**ASSIGNED TASK**
An exact, complete copy of the entries is what is needed.

────────────────────
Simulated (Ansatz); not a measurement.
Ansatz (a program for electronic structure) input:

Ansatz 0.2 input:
────────────────────

**SOLUTION**
Simulated (Ansatz); not a measurement.
Ansatz (a program for electronic structure) input:

Ansatz 0.2 input:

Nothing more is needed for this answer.